--- START ---

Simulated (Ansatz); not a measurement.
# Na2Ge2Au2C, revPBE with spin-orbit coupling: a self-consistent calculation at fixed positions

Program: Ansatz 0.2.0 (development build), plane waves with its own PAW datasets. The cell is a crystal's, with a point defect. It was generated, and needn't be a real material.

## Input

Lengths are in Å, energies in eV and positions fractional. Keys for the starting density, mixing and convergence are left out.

--- END ---

# [WORK TASK]
All of the lines above must be returned exactly.

# [WRITTEN REPLY]
Simulated (Ansatz); not a measurement.
# Na2Ge2Au2C, revPBE with spin-orbit coupling: a self-consistent calculation at fixed positions

Program: Ansatz 0.2.0 (development build), plane waves with its own PAW datasets. The cell is a crystal's, with a point defect. It was generated, and needn't be a real material.

## Input

Lengths are in Å, energies in eV and positions fractional. Keys for the starting density, mixing and convergence are left out.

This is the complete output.